Action item
Look through the data below and extract, unchanged, the lines from the one that contains "The results are computed with PySCF 2.14.0." to the one that contains "BH5S: 7 atoms, total", both included.

Provided data
═══
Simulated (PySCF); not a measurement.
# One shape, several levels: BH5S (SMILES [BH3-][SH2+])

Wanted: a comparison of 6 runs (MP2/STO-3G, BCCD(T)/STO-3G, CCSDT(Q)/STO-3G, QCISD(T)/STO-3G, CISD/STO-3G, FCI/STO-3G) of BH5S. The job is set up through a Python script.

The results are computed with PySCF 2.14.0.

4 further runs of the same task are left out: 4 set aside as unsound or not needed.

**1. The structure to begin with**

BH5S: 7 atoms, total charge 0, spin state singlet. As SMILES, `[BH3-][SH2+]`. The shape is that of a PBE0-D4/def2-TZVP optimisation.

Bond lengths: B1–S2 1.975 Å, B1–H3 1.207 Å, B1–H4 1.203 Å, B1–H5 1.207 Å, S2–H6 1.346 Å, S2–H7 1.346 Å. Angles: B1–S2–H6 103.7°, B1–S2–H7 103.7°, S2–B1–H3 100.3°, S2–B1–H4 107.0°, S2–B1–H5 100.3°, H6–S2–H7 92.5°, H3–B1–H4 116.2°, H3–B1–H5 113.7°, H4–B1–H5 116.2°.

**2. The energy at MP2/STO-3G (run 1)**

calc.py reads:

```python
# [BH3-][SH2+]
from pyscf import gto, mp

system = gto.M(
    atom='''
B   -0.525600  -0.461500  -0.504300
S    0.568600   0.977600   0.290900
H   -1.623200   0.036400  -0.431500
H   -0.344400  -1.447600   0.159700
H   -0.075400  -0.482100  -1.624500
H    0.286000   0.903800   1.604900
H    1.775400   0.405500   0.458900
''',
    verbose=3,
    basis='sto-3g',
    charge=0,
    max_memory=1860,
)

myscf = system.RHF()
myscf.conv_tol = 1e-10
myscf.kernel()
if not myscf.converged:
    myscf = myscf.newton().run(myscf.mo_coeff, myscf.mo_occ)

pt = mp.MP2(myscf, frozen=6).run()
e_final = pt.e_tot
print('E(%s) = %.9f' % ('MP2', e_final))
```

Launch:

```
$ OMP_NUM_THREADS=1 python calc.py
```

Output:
═══

Response box
The results are computed with PySCF 2.14.0.

4 further runs of the same task are left out: 4 set aside as unsound or not needed.

**1. The structure to begin with**

BH5S: 7 atoms, total charge 0, spin state singlet. As SMILES, `[BH3-][SH2+]`. The shape is that of a PBE0-D4/def2-TZVP optimisation.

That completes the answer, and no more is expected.